*ASSIGNED TASK*.
Your answer must be an exact transcription of every entry.

*DATA SUPPLIED*.
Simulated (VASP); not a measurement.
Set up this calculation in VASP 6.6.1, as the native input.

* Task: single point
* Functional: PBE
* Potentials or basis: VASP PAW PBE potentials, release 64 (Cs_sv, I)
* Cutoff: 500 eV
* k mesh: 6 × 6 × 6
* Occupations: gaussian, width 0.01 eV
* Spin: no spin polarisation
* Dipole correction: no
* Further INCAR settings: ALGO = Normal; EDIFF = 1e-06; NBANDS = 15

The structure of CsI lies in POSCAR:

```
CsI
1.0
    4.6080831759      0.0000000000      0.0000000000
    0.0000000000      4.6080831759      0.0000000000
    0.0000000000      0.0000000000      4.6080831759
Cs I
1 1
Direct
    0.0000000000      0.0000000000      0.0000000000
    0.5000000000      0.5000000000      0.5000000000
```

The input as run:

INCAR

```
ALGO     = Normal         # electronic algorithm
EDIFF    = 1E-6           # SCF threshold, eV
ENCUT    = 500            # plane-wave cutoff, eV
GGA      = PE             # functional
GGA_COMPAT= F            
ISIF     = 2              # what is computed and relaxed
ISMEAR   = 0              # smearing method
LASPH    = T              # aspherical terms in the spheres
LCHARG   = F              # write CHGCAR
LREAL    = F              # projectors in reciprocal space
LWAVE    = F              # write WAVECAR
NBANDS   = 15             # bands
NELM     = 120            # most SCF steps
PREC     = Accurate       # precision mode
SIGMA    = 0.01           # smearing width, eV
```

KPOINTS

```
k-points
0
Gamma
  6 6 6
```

*EXERCISE RESULT*.
Simulated (VASP); not a measurement.
Set up this calculation in VASP 6.6.1, as the native input.

* Task: single point
* Functional: PBE
* Potentials or basis: VASP PAW PBE potentials, release 64 (Cs_sv, I)
* Cutoff: 500 eV
* k mesh: 6 × 6 × 6
* Occupations: gaussian, width 0.01 eV
* Spin: no spin polarisation
* Dipole correction: no
* Further INCAR settings: ALGO = Normal; EDIFF = 1e-06; NBANDS = 15

The structure of CsI lies in POSCAR:

```
CsI
1.0
    4.6080831759      0.0000000000      0.0000000000
    0.0000000000      4.6080831759      0.0000000000
    0.0000000000      0.0000000000      4.6080831759
Cs I
1 1
Direct
    0.0000000000      0.0000000000      0.0000000000
    0.5000000000      0.5000000000      0.5000000000
```

The input as run:

INCAR

```
ALGO     = Normal         # electronic algorithm
EDIFF    = 1E-6           # SCF threshold, eV
ENCUT    = 500            # plane-wave cutoff, eV
GGA      = PE             # functional
GGA_COMPAT= F            
ISIF     = 2              # what is computed and relaxed
ISMEAR   = 0              # smearing method
LASPH    = T              # aspherical terms in the spheres
LCHARG   = F              # write CHGCAR
LREAL    = F              # projectors in reciprocal space
LWAVE    = F              # write WAVECAR
NBANDS   = 15             # bands
NELM     = 120            # most SCF steps
PREC     = Accurate       # precision mode
SIGMA    = 0.01           # smearing width, eV
```

KPOINTS

```
k-points
0
Gamma
  6 6 6
```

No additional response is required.